Work request: Everything from the first line of the records below through the line containing "The strongest lines" is to be retyped exactly; leave out the rest.

____ Recorded information

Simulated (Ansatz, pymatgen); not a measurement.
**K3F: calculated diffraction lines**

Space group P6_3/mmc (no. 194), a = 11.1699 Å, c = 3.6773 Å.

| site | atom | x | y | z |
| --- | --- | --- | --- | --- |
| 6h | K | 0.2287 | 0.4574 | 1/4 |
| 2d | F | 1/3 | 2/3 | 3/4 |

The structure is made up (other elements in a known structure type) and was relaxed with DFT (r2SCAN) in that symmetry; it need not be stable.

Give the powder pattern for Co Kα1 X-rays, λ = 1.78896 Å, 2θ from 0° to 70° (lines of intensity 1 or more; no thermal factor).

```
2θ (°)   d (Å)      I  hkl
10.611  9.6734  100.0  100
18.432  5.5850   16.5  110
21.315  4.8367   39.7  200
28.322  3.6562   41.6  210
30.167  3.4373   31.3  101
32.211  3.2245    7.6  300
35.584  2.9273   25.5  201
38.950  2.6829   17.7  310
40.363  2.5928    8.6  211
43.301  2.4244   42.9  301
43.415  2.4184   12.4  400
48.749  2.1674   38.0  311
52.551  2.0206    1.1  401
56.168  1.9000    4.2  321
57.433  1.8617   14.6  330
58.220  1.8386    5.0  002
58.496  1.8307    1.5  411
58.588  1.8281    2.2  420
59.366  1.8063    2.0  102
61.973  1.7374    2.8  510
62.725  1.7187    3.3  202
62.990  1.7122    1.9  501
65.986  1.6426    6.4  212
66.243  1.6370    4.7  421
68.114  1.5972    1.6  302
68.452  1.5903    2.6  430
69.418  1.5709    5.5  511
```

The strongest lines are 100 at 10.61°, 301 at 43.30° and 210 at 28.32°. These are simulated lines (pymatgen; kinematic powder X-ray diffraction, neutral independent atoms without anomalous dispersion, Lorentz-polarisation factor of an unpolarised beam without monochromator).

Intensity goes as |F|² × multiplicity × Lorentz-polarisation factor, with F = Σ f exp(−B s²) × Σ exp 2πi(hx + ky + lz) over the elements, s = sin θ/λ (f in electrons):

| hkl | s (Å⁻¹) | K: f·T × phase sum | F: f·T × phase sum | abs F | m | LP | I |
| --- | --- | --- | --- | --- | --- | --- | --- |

________

Your response:
Simulated (Ansatz, pymatgen); not a measurement.
**K3F: calculated diffraction lines**

Space group P6_3/mmc (no. 194), a = 11.1699 Å, c = 3.6773 Å.

| site | atom | x | y | z |
| --- | --- | --- | --- | --- |
| 6h | K | 0.2287 | 0.4574 | 1/4 |
| 2d | F | 1/3 | 2/3 | 3/4 |

The structure is made up (other elements in a known structure type) and was relaxed with DFT (r2SCAN) in that symmetry; it need not be stable.

Give the powder pattern for Co Kα1 X-rays, λ = 1.78896 Å, 2θ from 0° to 70° (lines of intensity 1 or more; no thermal factor).

```
2θ (°)   d (Å)      I  hkl
10.611  9.6734  100.0  100
18.432  5.5850   16.5  110
21.315  4.8367   39.7  200
28.322  3.6562   41.6  210
30.167  3.4373   31.3  101
32.211  3.2245    7.6  300
35.584  2.9273   25.5  201
38.950  2.6829   17.7  310
40.363  2.5928    8.6  211
43.301  2.4244   42.9  301
43.415  2.4184   12.4  400
48.749  2.1674   38.0  311
52.551  2.0206    1.1  401
56.168  1.9000    4.2  321
57.433  1.8617   14.6  330
58.220  1.8386    5.0  002
58.496  1.8307    1.5  411
58.588  1.8281    2.2  420
59.366  1.8063    2.0  102
61.973  1.7374    2.8  510
62.725  1.7187    3.3  202
62.990  1.7122    1.9  501
65.986  1.6426    6.4  212
66.243  1.6370    4.7  421
68.114  1.5972    1.6  302
68.452  1.5903    2.6  430
69.418  1.5709    5.5  511
```

The strongest lines are 100 at 10.61°, 301 at 43.30° and 210 at 28.32°. These are simulated lines (pymatgen; kinematic powder X-ray diffraction, neutral independent atoms without anomalous dispersion, Lorentz-polarisation factor of an unpolarised beam without monochromator).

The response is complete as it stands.